Assignment: Quote the material below exactly as written, from the first line to the line that holds "The band gap increases", endpoints included.

Given records:
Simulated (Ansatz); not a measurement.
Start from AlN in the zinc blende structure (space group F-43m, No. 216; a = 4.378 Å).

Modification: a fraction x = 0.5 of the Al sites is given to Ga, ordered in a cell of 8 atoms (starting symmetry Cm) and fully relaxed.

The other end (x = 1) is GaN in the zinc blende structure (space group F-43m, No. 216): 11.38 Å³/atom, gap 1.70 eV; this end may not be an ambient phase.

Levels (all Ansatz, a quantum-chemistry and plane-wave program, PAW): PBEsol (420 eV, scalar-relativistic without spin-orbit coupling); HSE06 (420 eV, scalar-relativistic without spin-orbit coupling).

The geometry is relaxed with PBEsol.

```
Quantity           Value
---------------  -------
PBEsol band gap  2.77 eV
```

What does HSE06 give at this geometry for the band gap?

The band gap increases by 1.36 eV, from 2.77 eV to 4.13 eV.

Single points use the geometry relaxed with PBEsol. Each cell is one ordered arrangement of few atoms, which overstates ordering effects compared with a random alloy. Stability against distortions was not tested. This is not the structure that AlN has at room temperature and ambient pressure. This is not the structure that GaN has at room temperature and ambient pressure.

Task answer:
Simulated (Ansatz); not a measurement.
Start from AlN in the zinc blende structure (space group F-43m, No. 216; a = 4.378 Å).

Modification: a fraction x = 0.5 of the Al sites is given to Ga, ordered in a cell of 8 atoms (starting symmetry Cm) and fully relaxed.

The other end (x = 1) is GaN in the zinc blende structure (space group F-43m, No. 216): 11.38 Å³/atom, gap 1.70 eV; this end may not be an ambient phase.

Levels (all Ansatz, a quantum-chemistry and plane-wave program, PAW): PBEsol (420 eV, scalar-relativistic without spin-orbit coupling); HSE06 (420 eV, scalar-relativistic without spin-orbit coupling).

The geometry is relaxed with PBEsol.

```
Quantity           Value
---------------  -------
PBEsol band gap  2.77 eV
```

What does HSE06 give at this geometry for the band gap?

The band gap increases by 1.36 eV, from 2.77 eV to 4.13 eV.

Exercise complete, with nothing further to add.